> **Work task**
Up to and including the line with "Electronic reaction energy", output the records exactly as they appear.

---*---

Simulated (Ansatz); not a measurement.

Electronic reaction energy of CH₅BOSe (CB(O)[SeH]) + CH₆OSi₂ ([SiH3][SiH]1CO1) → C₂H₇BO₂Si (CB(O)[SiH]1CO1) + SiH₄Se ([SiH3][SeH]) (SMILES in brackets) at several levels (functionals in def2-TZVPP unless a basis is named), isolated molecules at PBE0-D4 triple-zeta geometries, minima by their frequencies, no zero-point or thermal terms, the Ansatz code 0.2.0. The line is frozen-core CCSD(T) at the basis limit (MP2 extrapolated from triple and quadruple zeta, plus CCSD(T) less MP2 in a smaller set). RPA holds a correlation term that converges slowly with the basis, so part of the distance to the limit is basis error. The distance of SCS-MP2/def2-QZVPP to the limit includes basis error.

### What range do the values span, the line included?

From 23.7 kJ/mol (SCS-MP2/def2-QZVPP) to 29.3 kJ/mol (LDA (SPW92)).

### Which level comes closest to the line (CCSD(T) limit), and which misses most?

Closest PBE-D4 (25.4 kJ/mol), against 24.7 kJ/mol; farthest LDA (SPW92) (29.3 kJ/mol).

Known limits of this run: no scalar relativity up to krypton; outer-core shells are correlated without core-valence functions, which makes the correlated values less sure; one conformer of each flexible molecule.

---*---

> **Reply**
Simulated (Ansatz); not a measurement.

Electronic reaction energy of CH₅BOSe (CB(O)[SeH]) + CH₆OSi₂ ([SiH3][SiH]1CO1) → C₂H₇BO₂Si (CB(O)[SiH]1CO1) + SiH₄Se ([SiH3][SeH]) (SMILES in brackets) at several levels (functionals in def2-TZVPP unless a basis is named), isolated molecules at PBE0-D4 triple-zeta geometries, minima by their frequencies, no zero-point or thermal terms, the Ansatz code 0.2.0. The line is frozen-core CCSD(T) at the basis limit (MP2 extrapolated from triple and quadruple zeta, plus CCSD(T) less MP2 in a smaller set). RPA holds a correlation term that converges slowly with the basis, so part of the distance to the limit is basis error. The distance of SCS-MP2/def2-QZVPP to the limit includes basis error.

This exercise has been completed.